**Brief**
Produce a verbatim transcription of all records.

**Information given**
-=-=-=-=-

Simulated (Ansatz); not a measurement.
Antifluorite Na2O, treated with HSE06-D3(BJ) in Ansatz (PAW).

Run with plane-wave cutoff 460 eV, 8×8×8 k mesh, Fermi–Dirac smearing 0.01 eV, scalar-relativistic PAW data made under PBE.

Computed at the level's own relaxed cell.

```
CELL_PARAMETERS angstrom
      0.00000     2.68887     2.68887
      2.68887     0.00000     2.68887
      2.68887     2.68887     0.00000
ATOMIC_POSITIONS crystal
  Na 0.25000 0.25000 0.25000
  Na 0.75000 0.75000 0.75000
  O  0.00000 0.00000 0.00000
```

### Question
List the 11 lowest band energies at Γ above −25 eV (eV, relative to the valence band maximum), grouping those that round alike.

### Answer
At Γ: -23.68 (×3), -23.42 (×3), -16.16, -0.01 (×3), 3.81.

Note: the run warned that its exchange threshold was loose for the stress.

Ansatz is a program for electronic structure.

-=-=-=-=-

**Exercise output**
Simulated (Ansatz); not a measurement.
Antifluorite Na2O, treated with HSE06-D3(BJ) in Ansatz (PAW).

Run with plane-wave cutoff 460 eV, 8×8×8 k mesh, Fermi–Dirac smearing 0.01 eV, scalar-relativistic PAW data made under PBE.

Computed at the level's own relaxed cell.

```
CELL_PARAMETERS angstrom
      0.00000     2.68887     2.68887
      2.68887     0.00000     2.68887
      2.68887     2.68887     0.00000
ATOMIC_POSITIONS crystal
  Na 0.25000 0.25000 0.25000
  Na 0.75000 0.75000 0.75000
  O  0.00000 0.00000 0.00000
```

### Question
List the 11 lowest band energies at Γ above −25 eV (eV, relative to the valence band maximum), grouping those that round alike.

### Answer
At Γ: -23.68 (×3), -23.42 (×3), -16.16, -0.01 (×3), 3.81.

Note: the run warned that its exchange threshold was loose for the stress.

Ansatz is a program for electronic structure.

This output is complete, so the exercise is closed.